__ASSIGNED TASK__.
Among the lines below, copy exactly those from the one with "Distant atoms are" through the one with "Question: What kind", counting both ends.

===== DATASET RECORDS

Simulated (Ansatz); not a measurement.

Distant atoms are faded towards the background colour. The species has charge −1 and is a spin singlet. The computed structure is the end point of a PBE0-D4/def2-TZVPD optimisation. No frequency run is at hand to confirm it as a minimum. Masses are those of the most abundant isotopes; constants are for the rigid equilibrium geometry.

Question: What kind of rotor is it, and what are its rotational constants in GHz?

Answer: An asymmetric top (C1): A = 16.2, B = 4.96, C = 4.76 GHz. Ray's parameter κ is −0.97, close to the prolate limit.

==========

__EXERCISE SOLUTION__.
Distant atoms are faded towards the background colour. The species has charge −1 and is a spin singlet. The computed structure is the end point of a PBE0-D4/def2-TZVPD optimisation. No frequency run is at hand to confirm it as a minimum. Masses are those of the most abundant isotopes; constants are for the rigid equilibrium geometry.

Question: What kind of rotor is it, and what are its rotational constants in GHz?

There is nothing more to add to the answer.